Work order.
Locate, in the data below, the line that contains "The features right" and the line that contains "### Metal or"; reproduce exactly those two lines and every line between them, nothing more.

● ● ● ●

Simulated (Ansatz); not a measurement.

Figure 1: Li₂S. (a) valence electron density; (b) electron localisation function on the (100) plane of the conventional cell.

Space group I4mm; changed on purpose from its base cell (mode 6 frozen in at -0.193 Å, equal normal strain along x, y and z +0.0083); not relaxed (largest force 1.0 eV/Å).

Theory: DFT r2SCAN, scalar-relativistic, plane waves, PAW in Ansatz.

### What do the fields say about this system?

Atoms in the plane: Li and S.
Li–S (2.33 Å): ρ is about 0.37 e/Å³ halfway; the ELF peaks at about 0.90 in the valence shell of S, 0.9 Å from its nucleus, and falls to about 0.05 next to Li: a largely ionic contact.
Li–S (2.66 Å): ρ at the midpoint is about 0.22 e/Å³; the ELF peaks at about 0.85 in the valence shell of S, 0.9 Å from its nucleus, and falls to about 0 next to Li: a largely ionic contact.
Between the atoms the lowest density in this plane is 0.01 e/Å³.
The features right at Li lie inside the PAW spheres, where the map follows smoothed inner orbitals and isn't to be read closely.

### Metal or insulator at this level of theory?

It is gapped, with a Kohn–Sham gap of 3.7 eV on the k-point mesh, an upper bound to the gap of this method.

● ● ● ●

Answer box.
The features right at Li lie inside the PAW spheres, where the map follows smoothed inner orbitals and isn't to be read closely.

### Metal or insulator at this level of theory?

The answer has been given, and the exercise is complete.